## [Data extracts]
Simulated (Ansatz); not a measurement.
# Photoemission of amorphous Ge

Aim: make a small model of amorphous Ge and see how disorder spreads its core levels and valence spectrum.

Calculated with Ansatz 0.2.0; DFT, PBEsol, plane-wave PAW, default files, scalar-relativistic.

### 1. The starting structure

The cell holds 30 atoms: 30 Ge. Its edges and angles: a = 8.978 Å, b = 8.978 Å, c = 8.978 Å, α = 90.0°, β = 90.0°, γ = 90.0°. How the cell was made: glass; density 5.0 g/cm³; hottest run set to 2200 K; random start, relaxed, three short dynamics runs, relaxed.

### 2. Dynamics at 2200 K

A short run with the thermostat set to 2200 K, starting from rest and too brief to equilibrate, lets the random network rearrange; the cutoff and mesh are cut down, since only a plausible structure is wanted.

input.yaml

## [Work instruction]
Each line from the top of the material above, through the one that contains "A short run", should be restated word for word.

## [Written answer]
Simulated (Ansatz); not a measurement.
# Photoemission of amorphous Ge

Aim: make a small model of amorphous Ge and see how disorder spreads its core levels and valence spectrum.

Calculated with Ansatz 0.2.0; DFT, PBEsol, plane-wave PAW, default files, scalar-relativistic.

### 1. The starting structure

The cell holds 30 atoms: 30 Ge. Its edges and angles: a = 8.978 Å, b = 8.978 Å, c = 8.978 Å, α = 90.0°, β = 90.0°, γ = 90.0°. How the cell was made: glass; density 5.0 g/cm³; hottest run set to 2200 K; random start, relaxed, three short dynamics runs, relaxed.

### 2. Dynamics at 2200 K

A short run with the thermostat set to 2200 K, starting from rest and too brief to equilibrate, lets the random network rearrange; the cutoff and mesh are cut down, since only a plausible structure is wanted.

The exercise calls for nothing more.